■ Assigned task: Repeat every entry exactly as given.

BEGIN
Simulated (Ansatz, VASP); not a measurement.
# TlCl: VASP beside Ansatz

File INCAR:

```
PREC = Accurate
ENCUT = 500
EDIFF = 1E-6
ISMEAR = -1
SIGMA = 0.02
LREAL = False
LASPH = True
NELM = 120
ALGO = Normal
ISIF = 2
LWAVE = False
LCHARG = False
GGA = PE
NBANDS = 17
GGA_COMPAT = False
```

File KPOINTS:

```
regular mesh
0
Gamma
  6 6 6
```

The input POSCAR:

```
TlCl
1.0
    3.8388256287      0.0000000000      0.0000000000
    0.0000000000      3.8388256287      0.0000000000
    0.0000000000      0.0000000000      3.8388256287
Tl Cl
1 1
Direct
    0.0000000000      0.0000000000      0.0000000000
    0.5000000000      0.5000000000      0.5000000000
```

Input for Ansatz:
END

■ Response:
Simulated (Ansatz, VASP); not a measurement.
# TlCl: VASP beside Ansatz

File INCAR:

```
PREC = Accurate
ENCUT = 500
EDIFF = 1E-6
ISMEAR = -1
SIGMA = 0.02
LREAL = False
LASPH = True
NELM = 120
ALGO = Normal
ISIF = 2
LWAVE = False
LCHARG = False
GGA = PE
NBANDS = 17
GGA_COMPAT = False
```

File KPOINTS:

```
regular mesh
0
Gamma
  6 6 6
```

The input POSCAR:

```
TlCl
1.0
    3.8388256287      0.0000000000      0.0000000000
    0.0000000000      3.8388256287      0.0000000000
    0.0000000000      0.0000000000      3.8388256287
Tl Cl
1 1
Direct
    0.0000000000      0.0000000000      0.0000000000
    0.5000000000      0.5000000000      0.5000000000
```

Input for Ansatz:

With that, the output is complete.